Work instruction: Exactly as given, restate each record that follows.

§ §

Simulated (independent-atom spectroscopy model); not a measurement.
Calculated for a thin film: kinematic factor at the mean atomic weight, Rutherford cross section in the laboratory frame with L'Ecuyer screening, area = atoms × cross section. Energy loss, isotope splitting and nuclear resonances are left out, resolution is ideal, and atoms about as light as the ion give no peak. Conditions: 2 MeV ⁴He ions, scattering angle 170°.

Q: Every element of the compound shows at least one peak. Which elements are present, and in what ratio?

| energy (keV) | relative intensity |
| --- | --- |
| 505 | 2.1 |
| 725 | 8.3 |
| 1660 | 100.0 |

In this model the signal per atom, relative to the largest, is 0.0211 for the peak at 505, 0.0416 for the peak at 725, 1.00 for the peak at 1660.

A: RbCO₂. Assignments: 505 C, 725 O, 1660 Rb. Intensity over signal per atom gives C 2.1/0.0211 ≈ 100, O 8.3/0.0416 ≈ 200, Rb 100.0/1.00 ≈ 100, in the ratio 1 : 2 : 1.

§ §

Your solution:
Simulated (independent-atom spectroscopy model); not a measurement.
Calculated for a thin film: kinematic factor at the mean atomic weight, Rutherford cross section in the laboratory frame with L'Ecuyer screening, area = atoms × cross section. Energy loss, isotope splitting and nuclear resonances are left out, resolution is ideal, and atoms about as light as the ion give no peak. Conditions: 2 MeV ⁴He ions, scattering angle 170°.

Q: Every element of the compound shows at least one peak. Which elements are present, and in what ratio?

| energy (keV) | relative intensity |
| --- | --- |
| 505 | 2.1 |
| 725 | 8.3 |
| 1660 | 100.0 |

In this model the signal per atom, relative to the largest, is 0.0211 for the peak at 505, 0.0416 for the peak at 725, 1.00 for the peak at 1660.

A: RbCO₂. Assignments: 505 C, 725 O, 1660 Rb. Intensity over signal per atom gives C 2.1/0.0211 ≈ 100, O 8.3/0.0416 ≈ 200, Rb 100.0/1.00 ≈ 100, in the ratio 1 : 2 : 1.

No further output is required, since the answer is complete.